* _EXCERPTED DATA_:
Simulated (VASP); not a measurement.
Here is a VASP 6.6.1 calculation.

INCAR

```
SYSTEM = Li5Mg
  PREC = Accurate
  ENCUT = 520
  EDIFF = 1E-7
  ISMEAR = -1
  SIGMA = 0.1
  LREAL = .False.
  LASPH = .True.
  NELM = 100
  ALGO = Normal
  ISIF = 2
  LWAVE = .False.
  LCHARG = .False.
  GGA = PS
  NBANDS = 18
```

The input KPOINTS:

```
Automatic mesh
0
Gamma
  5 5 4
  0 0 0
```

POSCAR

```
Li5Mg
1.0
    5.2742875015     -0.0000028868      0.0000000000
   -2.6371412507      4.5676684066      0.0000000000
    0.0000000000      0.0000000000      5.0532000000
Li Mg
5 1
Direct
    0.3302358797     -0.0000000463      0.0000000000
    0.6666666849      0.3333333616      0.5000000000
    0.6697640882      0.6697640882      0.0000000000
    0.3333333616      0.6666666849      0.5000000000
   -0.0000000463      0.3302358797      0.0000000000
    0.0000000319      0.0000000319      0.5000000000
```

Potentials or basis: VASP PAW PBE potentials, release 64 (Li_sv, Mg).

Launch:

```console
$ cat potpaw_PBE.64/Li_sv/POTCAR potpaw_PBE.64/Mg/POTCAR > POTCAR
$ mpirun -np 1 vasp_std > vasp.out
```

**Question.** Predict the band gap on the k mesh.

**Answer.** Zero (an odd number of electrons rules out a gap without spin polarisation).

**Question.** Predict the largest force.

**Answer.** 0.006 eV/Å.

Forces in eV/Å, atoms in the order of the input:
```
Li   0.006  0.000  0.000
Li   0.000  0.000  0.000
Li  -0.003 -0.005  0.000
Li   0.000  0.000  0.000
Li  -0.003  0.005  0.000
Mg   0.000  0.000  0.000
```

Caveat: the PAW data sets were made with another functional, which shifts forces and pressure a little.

* _ACTIVITY_: Beginning with the first line of the listing above, print each line exactly until you have printed the line that contains "the k mesh.".

* _PROBLEM SOLUTION_:
Simulated (VASP); not a measurement.
Here is a VASP 6.6.1 calculation.

INCAR

```
SYSTEM = Li5Mg
  PREC = Accurate
  ENCUT = 520
  EDIFF = 1E-7
  ISMEAR = -1
  SIGMA = 0.1
  LREAL = .False.
  LASPH = .True.
  NELM = 100
  ALGO = Normal
  ISIF = 2
  LWAVE = .False.
  LCHARG = .False.
  GGA = PS
  NBANDS = 18
```

The input KPOINTS:

```
Automatic mesh
0
Gamma
  5 5 4
  0 0 0
```

POSCAR

```
Li5Mg
1.0
    5.2742875015     -0.0000028868      0.0000000000
   -2.6371412507      4.5676684066      0.0000000000
    0.0000000000      0.0000000000      5.0532000000
Li Mg
5 1
Direct
    0.3302358797     -0.0000000463      0.0000000000
    0.6666666849      0.3333333616      0.5000000000
    0.6697640882      0.6697640882      0.0000000000
    0.3333333616      0.6666666849      0.5000000000
   -0.0000000463      0.3302358797      0.0000000000
    0.0000000319      0.0000000319      0.5000000000
```

Potentials or basis: VASP PAW PBE potentials, release 64 (Li_sv, Mg).

Launch:

```console
$ cat potpaw_PBE.64/Li_sv/POTCAR potpaw_PBE.64/Mg/POTCAR > POTCAR
$ mpirun -np 1 vasp_std > vasp.out
```

**Question.** Predict the band gap on the k mesh.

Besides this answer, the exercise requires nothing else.